• **Task item**: Give back all of the records exactly.

========
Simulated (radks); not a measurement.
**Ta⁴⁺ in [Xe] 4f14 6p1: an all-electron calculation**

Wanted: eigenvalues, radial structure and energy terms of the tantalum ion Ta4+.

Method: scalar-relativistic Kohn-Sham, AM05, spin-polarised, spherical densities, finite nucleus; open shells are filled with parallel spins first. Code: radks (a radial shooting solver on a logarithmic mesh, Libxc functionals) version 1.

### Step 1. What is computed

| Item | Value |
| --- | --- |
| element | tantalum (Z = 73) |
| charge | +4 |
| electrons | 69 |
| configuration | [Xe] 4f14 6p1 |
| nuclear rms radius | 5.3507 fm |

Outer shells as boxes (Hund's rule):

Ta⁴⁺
========

• **Solution**:
Simulated (radks); not a measurement.
**Ta⁴⁺ in [Xe] 4f14 6p1: an all-electron calculation**

Wanted: eigenvalues, radial structure and energy terms of the tantalum ion Ta4+.

Method: scalar-relativistic Kohn-Sham, AM05, spin-polarised, spherical densities, finite nucleus; open shells are filled with parallel spins first. Code: radks (a radial shooting solver on a logarithmic mesh, Libxc functionals) version 1.

### Step 1. What is computed

| Item | Value |
| --- | --- |
| element | tantalum (Z = 73) |
| charge | +4 |
| electrons | 69 |
| configuration | [Xe] 4f14 6p1 |
| nuclear rms radius | 5.3507 fm |

Outer shells as boxes (Hund's rule):

Ta⁴⁺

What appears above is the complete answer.